§ **INFORMATION PROVIDED**
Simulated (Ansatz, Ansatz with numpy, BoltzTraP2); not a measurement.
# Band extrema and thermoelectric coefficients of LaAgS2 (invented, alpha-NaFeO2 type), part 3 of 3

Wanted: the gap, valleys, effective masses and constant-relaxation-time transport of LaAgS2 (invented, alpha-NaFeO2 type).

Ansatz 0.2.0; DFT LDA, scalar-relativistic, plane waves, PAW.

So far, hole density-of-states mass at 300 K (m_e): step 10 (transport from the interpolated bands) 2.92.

§ **WORK ITEM**
Would you return the entries exactly as they stand?

§ **TASK OUTPUT**
Simulated (Ansatz, Ansatz with numpy, BoltzTraP2); not a measurement.
# Band extrema and thermoelectric coefficients of LaAgS2 (invented, alpha-NaFeO2 type), part 3 of 3

Wanted: the gap, valleys, effective masses and constant-relaxation-time transport of LaAgS2 (invented, alpha-NaFeO2 type).

Ansatz 0.2.0; DFT LDA, scalar-relativistic, plane waves, PAW.

So far, hole density-of-states mass at 300 K (m_e): step 10 (transport from the interpolated bands) 2.92.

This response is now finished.